= TASK ITEM =
Retype every record below exactly as it is written.

= MATERIAL SHOWN =
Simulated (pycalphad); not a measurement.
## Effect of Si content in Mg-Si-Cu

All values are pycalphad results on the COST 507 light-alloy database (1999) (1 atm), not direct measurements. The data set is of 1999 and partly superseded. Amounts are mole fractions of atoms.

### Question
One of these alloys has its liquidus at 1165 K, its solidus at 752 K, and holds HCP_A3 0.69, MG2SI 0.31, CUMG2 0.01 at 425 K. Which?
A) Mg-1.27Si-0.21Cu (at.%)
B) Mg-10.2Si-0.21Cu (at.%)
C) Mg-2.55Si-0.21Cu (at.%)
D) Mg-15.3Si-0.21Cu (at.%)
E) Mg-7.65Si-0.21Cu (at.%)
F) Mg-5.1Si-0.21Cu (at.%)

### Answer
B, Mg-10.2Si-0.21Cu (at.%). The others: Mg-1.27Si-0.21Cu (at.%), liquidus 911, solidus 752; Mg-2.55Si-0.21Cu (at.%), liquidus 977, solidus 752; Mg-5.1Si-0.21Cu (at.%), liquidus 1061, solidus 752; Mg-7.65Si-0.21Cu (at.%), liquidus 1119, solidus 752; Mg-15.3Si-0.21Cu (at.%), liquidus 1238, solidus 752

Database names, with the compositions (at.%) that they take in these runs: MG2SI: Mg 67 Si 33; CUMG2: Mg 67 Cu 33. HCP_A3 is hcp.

= EXERCISE SOLUTION =
Simulated (pycalphad); not a measurement.
## Effect of Si content in Mg-Si-Cu

All values are pycalphad results on the COST 507 light-alloy database (1999) (1 atm), not direct measurements. The data set is of 1999 and partly superseded. Amounts are mole fractions of atoms.

### Question
One of these alloys has its liquidus at 1165 K, its solidus at 752 K, and holds HCP_A3 0.69, MG2SI 0.31, CUMG2 0.01 at 425 K. Which?
A) Mg-1.27Si-0.21Cu (at.%)
B) Mg-10.2Si-0.21Cu (at.%)
C) Mg-2.55Si-0.21Cu (at.%)
D) Mg-15.3Si-0.21Cu (at.%)
E) Mg-7.65Si-0.21Cu (at.%)
F) Mg-5.1Si-0.21Cu (at.%)

### Answer
B, Mg-10.2Si-0.21Cu (at.%). The others: Mg-1.27Si-0.21Cu (at.%), liquidus 911, solidus 752; Mg-2.55Si-0.21Cu (at.%), liquidus 977, solidus 752; Mg-5.1Si-0.21Cu (at.%), liquidus 1061, solidus 752; Mg-7.65Si-0.21Cu (at.%), liquidus 1119, solidus 752; Mg-15.3Si-0.21Cu (at.%), liquidus 1238, solidus 752

Database names, with the compositions (at.%) that they take in these runs: MG2SI: Mg 67 Si 33; CUMG2: Mg 67 Cu 33. HCP_A3 is hcp.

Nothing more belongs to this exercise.